• LISTED ENTRIES:
========
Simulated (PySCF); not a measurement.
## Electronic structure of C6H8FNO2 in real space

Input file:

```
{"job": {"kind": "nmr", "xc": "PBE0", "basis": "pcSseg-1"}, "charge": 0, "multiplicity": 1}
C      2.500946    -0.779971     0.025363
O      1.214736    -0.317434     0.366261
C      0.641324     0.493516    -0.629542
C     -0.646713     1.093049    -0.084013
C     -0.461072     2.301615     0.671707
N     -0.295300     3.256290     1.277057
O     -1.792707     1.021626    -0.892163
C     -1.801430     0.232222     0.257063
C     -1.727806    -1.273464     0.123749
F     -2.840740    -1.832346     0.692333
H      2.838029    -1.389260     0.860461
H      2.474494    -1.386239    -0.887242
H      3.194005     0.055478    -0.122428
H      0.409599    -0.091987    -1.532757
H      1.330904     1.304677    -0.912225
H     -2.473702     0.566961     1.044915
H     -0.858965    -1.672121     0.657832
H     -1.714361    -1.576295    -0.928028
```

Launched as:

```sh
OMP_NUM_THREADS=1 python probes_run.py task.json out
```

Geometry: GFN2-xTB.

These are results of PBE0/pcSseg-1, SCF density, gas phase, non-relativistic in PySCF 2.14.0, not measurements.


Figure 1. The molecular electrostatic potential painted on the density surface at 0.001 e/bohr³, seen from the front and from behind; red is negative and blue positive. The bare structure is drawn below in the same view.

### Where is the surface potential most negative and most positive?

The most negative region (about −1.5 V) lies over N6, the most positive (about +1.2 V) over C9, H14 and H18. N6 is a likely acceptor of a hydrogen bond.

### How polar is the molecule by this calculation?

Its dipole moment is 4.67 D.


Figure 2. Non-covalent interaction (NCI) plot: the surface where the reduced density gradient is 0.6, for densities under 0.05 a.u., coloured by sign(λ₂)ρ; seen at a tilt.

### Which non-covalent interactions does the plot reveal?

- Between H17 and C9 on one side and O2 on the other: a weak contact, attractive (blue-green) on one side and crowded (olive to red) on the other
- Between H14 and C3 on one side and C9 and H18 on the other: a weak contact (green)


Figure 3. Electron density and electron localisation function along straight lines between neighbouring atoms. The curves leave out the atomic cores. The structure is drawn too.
========

• BRIEF: Copy out the lines above exactly, beginning at the one that contains "## Electronic structure" and ending at the one that contains "These are results".

• ANSWER SECTION:
## Electronic structure of C6H8FNO2 in real space

Input file:

```
{"job": {"kind": "nmr", "xc": "PBE0", "basis": "pcSseg-1"}, "charge": 0, "multiplicity": 1}
C      2.500946    -0.779971     0.025363
O      1.214736    -0.317434     0.366261
C      0.641324     0.493516    -0.629542
C     -0.646713     1.093049    -0.084013
C     -0.461072     2.301615     0.671707
N     -0.295300     3.256290     1.277057
O     -1.792707     1.021626    -0.892163
C     -1.801430     0.232222     0.257063
C     -1.727806    -1.273464     0.123749
F     -2.840740    -1.832346     0.692333
H      2.838029    -1.389260     0.860461
H      2.474494    -1.386239    -0.887242
H      3.194005     0.055478    -0.122428
H      0.409599    -0.091987    -1.532757
H      1.330904     1.304677    -0.912225
H     -2.473702     0.566961     1.044915
H     -0.858965    -1.672121     0.657832
H     -1.714361    -1.576295    -0.928028
```

Launched as:

```sh
OMP_NUM_THREADS=1 python probes_run.py task.json out
```

Geometry: GFN2-xTB.

These are results of PBE0/pcSseg-1, SCF density, gas phase, non-relativistic in PySCF 2.14.0, not measurements.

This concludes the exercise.